- [Data extract]:
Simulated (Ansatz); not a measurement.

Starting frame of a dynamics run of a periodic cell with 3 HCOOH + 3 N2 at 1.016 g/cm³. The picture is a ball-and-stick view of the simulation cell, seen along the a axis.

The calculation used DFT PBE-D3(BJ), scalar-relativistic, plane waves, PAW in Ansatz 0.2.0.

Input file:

- [Action item]: Working from the material above, retype exactly the lines from the one with "Starting frame of" through the one with "The calculation used", both included, and only those lines.

- [Answer section]:
Starting frame of a dynamics run of a periodic cell with 3 HCOOH + 3 N2 at 1.016 g/cm³. The picture is a ball-and-stick view of the simulation cell, seen along the a axis.

The calculation used DFT PBE-D3(BJ), scalar-relativistic, plane waves, PAW in Ansatz 0.2.0.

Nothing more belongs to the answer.